*** Opening Data extracts ***

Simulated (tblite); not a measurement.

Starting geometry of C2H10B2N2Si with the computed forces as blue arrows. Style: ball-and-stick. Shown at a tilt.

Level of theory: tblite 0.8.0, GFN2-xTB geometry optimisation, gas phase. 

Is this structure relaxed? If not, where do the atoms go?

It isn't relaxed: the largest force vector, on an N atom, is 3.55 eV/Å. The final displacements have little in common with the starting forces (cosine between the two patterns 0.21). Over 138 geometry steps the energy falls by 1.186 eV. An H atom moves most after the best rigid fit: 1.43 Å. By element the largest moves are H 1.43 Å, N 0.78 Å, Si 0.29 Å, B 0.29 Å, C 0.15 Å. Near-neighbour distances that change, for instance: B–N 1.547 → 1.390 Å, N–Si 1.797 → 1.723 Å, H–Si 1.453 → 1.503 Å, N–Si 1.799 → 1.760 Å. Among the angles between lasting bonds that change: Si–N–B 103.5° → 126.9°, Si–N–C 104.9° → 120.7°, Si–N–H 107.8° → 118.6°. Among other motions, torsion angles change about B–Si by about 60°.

*** Closing Data extracts ***

- [Action item]
Scan the records above for the lines holding "Level of theory: tblite" and "Is this structure". Transcribe those two and every line between them word for word, and no others.

- [Answer space]
Level of theory: tblite 0.8.0, GFN2-xTB geometry optimisation, gas phase. 

Is this structure relaxed? If not, where do the atoms go?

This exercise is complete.